= Beginning of Section =
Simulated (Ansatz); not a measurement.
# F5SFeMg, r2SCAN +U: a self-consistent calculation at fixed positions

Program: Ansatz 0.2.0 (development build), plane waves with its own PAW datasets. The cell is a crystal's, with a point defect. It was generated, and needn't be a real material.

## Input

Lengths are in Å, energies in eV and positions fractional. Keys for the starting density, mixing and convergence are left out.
= End of Section =

WORK INSTRUCTION » From the first line to the last, reproduce the material word for word.

REPLY »
Simulated (Ansatz); not a measurement.
# F5SFeMg, r2SCAN +U: a self-consistent calculation at fixed positions

Program: Ansatz 0.2.0 (development build), plane waves with its own PAW datasets. The cell is a crystal's, with a point defect. It was generated, and needn't be a real material.

## Input

Lengths are in Å, energies in eV and positions fractional. Keys for the starting density, mixing and convergence are left out.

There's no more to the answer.